— WORK ITEM —
Reproduce precisely the lines between the start of the data below and the line with "An isothermal, constant-pressure", both included.

— MATERIAL SHOWN —
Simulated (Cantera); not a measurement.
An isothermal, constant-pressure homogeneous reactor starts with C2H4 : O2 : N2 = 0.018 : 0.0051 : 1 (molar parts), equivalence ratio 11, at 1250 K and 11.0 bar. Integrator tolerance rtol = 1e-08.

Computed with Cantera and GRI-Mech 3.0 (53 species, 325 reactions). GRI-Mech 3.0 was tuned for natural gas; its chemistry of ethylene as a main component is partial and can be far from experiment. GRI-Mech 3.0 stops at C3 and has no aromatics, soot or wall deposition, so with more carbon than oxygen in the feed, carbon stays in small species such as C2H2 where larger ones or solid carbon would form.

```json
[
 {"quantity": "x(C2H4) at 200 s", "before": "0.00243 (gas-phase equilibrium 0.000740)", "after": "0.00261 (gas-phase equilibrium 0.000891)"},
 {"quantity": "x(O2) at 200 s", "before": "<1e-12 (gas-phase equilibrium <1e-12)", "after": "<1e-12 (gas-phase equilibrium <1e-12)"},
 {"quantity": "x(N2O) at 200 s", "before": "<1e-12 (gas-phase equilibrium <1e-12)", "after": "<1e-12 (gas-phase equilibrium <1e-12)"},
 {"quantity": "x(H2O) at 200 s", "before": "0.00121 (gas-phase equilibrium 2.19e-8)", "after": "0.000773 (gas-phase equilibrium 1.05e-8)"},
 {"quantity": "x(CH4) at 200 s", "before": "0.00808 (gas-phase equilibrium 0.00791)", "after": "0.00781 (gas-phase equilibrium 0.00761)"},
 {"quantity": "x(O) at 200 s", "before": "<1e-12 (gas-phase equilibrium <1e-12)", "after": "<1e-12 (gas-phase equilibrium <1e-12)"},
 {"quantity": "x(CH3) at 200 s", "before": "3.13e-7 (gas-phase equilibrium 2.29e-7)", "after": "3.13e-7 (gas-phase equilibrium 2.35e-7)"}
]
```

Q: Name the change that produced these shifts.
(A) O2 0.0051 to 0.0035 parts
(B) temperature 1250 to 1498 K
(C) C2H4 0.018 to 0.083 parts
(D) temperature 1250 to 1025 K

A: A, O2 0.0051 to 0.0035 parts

— EXERCISE ANSWER —
Simulated (Cantera); not a measurement.
An isothermal, constant-pressure homogeneous reactor starts with C2H4 : O2 : N2 = 0.018 : 0.0051 : 1 (molar parts), equivalence ratio 11, at 1250 K and 11.0 bar. Integrator tolerance rtol = 1e-08.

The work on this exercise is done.